Action item: Extract the listing below in full, unchanged.

Records provided:
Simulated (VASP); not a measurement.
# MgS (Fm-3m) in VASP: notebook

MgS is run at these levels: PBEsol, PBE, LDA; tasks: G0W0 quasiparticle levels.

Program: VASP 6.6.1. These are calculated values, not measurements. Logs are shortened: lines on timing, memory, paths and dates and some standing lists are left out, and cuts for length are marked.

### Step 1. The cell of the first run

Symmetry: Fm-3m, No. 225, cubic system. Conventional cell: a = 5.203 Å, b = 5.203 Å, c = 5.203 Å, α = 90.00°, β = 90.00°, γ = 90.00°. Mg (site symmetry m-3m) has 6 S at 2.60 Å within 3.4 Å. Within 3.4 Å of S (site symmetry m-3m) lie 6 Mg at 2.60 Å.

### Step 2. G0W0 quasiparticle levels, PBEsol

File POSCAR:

Solution:
Simulated (VASP); not a measurement.
# MgS (Fm-3m) in VASP: notebook

MgS is run at these levels: PBEsol, PBE, LDA; tasks: G0W0 quasiparticle levels.

Program: VASP 6.6.1. These are calculated values, not measurements. Logs are shortened: lines on timing, memory, paths and dates and some standing lists are left out, and cuts for length are marked.

### Step 1. The cell of the first run

Symmetry: Fm-3m, No. 225, cubic system. Conventional cell: a = 5.203 Å, b = 5.203 Å, c = 5.203 Å, α = 90.00°, β = 90.00°, γ = 90.00°. Mg (site symmetry m-3m) has 6 S at 2.60 Å within 3.4 Å. Within 3.4 Å of S (site symmetry m-3m) lie 6 Mg at 2.60 Å.

### Step 2. G0W0 quasiparticle levels, PBEsol

File POSCAR:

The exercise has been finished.